→ Work order: Please take the entries below from the first line through the line containing "between the two?**" and repeat them exactly, leaving out everything after.

→ Data supplied:
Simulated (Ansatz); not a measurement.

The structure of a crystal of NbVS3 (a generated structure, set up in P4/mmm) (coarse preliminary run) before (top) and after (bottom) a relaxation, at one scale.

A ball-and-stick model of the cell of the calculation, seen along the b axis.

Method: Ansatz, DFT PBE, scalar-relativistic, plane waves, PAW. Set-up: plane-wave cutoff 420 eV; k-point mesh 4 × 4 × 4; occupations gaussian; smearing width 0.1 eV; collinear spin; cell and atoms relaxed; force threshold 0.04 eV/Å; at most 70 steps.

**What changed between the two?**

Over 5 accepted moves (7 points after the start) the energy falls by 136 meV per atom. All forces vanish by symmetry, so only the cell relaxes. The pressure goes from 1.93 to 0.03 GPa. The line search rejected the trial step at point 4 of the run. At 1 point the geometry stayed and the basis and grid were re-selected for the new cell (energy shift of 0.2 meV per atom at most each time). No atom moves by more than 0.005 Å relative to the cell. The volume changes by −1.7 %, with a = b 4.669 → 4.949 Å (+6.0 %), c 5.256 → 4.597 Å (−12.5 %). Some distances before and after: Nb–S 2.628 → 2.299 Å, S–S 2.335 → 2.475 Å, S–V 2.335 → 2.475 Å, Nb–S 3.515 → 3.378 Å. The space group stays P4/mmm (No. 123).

→ Exercise solution:
Simulated (Ansatz); not a measurement.

The structure of a crystal of NbVS3 (a generated structure, set up in P4/mmm) (coarse preliminary run) before (top) and after (bottom) a relaxation, at one scale.

A ball-and-stick model of the cell of the calculation, seen along the b axis.

Method: Ansatz, DFT PBE, scalar-relativistic, plane waves, PAW. Set-up: plane-wave cutoff 420 eV; k-point mesh 4 × 4 × 4; occupations gaussian; smearing width 0.1 eV; collinear spin; cell and atoms relaxed; force threshold 0.04 eV/Å; at most 70 steps.

**What changed between the two?**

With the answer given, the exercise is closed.